Make an exact copy of all the data.

#### DATASET RECORDS
☆ ☆ ☆ ☆

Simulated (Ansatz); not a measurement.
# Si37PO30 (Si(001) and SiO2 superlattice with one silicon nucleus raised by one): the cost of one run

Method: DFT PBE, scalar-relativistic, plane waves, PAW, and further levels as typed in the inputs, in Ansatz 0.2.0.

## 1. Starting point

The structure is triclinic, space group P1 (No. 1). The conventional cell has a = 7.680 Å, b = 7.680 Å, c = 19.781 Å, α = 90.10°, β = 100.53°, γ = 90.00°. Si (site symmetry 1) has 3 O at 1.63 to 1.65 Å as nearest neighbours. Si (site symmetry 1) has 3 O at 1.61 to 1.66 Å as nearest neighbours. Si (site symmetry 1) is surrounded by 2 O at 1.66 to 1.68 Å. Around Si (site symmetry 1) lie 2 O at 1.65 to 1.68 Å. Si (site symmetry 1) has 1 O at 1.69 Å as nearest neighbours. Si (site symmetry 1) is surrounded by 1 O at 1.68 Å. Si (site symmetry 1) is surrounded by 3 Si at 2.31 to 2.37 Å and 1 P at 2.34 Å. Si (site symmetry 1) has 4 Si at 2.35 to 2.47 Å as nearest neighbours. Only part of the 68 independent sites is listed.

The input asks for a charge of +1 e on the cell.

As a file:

☆ ☆ ☆ ☆

#### WRITTEN ANSWER
Simulated (Ansatz); not a measurement.
# Si37PO30 (Si(001) and SiO2 superlattice with one silicon nucleus raised by one): the cost of one run

Method: DFT PBE, scalar-relativistic, plane waves, PAW, and further levels as typed in the inputs, in Ansatz 0.2.0.

## 1. Starting point

The structure is triclinic, space group P1 (No. 1). The conventional cell has a = 7.680 Å, b = 7.680 Å, c = 19.781 Å, α = 90.10°, β = 100.53°, γ = 90.00°. Si (site symmetry 1) has 3 O at 1.63 to 1.65 Å as nearest neighbours. Si (site symmetry 1) has 3 O at 1.61 to 1.66 Å as nearest neighbours. Si (site symmetry 1) is surrounded by 2 O at 1.66 to 1.68 Å. Around Si (site symmetry 1) lie 2 O at 1.65 to 1.68 Å. Si (site symmetry 1) has 1 O at 1.69 Å as nearest neighbours. Si (site symmetry 1) is surrounded by 1 O at 1.68 Å. Si (site symmetry 1) is surrounded by 3 Si at 2.31 to 2.37 Å and 1 P at 2.34 Å. Si (site symmetry 1) has 4 Si at 2.35 to 2.47 Å as nearest neighbours. Only part of the 68 independent sites is listed.

The input asks for a charge of +1 e on the cell.

As a file:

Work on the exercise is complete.